Produce an exact copy of the lines below, starting at the first and ending with the line containing "The reaction that".

*Information*.

━━━━━━━━━━

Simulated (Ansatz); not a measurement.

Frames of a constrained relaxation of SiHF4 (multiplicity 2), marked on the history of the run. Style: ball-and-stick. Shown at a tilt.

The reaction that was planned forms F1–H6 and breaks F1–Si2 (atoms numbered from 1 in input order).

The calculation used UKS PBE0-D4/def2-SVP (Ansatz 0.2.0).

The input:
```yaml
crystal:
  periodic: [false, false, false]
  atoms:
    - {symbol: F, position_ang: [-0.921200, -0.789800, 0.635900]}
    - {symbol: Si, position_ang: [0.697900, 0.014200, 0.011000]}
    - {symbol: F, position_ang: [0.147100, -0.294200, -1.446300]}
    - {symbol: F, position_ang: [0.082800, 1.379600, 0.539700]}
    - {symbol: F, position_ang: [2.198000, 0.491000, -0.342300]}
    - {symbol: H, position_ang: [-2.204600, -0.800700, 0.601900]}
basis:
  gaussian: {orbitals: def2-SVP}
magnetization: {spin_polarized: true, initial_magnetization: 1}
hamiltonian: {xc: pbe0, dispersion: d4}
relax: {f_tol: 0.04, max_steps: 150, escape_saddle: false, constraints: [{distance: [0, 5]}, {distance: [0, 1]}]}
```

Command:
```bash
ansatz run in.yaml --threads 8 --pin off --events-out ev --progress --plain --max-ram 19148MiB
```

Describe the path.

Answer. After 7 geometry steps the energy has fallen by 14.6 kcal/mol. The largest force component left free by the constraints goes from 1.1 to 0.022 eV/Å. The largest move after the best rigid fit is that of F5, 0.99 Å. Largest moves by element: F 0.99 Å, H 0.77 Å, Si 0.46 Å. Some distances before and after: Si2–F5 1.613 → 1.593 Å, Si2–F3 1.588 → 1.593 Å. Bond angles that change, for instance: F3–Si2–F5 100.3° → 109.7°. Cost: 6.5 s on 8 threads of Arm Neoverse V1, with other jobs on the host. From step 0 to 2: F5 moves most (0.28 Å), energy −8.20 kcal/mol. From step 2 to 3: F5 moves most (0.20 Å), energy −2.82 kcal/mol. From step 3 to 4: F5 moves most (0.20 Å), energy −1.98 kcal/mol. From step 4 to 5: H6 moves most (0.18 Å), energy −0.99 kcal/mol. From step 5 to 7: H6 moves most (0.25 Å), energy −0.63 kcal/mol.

━━━━━━━━━━

*Exercise response*.
Simulated (Ansatz); not a measurement.

Frames of a constrained relaxation of SiHF4 (multiplicity 2), marked on the history of the run. Style: ball-and-stick. Shown at a tilt.

The reaction that was planned forms F1–H6 and breaks F1–Si2 (atoms numbered from 1 in input order).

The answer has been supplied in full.